+ + + + + + +

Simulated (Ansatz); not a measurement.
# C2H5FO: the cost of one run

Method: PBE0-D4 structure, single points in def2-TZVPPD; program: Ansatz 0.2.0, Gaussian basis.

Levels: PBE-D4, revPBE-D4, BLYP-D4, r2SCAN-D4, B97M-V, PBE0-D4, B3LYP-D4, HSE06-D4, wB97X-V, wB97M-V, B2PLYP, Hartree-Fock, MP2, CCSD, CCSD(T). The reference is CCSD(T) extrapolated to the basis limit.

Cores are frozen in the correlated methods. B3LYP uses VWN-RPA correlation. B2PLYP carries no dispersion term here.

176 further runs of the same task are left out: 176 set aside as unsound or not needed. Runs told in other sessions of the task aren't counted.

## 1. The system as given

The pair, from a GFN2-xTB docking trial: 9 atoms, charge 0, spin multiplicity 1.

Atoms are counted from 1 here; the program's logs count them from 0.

+ + + + + + +

• _Required action_: Up to and including the line containing "The pair, from", please write out the listing exactly, starting from its first line.

• _Your response_:
Simulated (Ansatz); not a measurement.
# C2H5FO: the cost of one run

Method: PBE0-D4 structure, single points in def2-TZVPPD; program: Ansatz 0.2.0, Gaussian basis.

Levels: PBE-D4, revPBE-D4, BLYP-D4, r2SCAN-D4, B97M-V, PBE0-D4, B3LYP-D4, HSE06-D4, wB97X-V, wB97M-V, B2PLYP, Hartree-Fock, MP2, CCSD, CCSD(T). The reference is CCSD(T) extrapolated to the basis limit.

Cores are frozen in the correlated methods. B3LYP uses VWN-RPA correlation. B2PLYP carries no dispersion term here.

176 further runs of the same task are left out: 176 set aside as unsound or not needed. Runs told in other sessions of the task aren't counted.

## 1. The system as given

The pair, from a GFN2-xTB docking trial: 9 atoms, charge 0, spin multiplicity 1.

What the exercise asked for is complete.